- [Activity] From the line with "Task: Give the" through the line with "Total energies compare", repeat the entries verbatim, both end lines included, and add nothing.

- [Data]
= = =

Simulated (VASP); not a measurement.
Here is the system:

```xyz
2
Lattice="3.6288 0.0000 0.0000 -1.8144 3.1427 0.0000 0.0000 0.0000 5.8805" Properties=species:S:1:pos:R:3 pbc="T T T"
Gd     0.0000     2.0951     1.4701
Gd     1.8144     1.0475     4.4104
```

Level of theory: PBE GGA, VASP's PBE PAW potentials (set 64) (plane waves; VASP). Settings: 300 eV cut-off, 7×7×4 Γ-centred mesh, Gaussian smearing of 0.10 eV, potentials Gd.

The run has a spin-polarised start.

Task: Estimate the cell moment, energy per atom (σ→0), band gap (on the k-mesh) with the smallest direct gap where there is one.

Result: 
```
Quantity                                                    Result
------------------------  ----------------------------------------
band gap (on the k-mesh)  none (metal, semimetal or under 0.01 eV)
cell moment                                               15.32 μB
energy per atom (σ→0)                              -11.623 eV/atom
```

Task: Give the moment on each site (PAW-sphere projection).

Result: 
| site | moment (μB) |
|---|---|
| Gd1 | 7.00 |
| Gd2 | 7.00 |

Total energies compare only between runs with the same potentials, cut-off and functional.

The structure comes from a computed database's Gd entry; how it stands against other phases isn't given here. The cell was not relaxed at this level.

= = =

- [Answer section]
Task: Give the moment on each site (PAW-sphere projection).

Result: 
| site | moment (μB) |
|---|---|
| Gd1 | 7.00 |
| Gd2 | 7.00 |

Total energies compare only between runs with the same potentials, cut-off and functional.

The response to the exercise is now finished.